*TASK ITEM:* Reproduce each line of the data exactly as it is.

________

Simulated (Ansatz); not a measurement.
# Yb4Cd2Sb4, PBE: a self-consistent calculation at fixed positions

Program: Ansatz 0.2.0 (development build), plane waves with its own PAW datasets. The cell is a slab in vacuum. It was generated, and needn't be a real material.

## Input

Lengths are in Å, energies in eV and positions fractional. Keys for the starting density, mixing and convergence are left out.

________

*REPLY:*
Simulated (Ansatz); not a measurement.
# Yb4Cd2Sb4, PBE: a self-consistent calculation at fixed positions

Program: Ansatz 0.2.0 (development build), plane waves with its own PAW datasets. The cell is a slab in vacuum. It was generated, and needn't be a real material.

## Input

Lengths are in Å, energies in eV and positions fractional. Keys for the starting density, mixing and convergence are left out.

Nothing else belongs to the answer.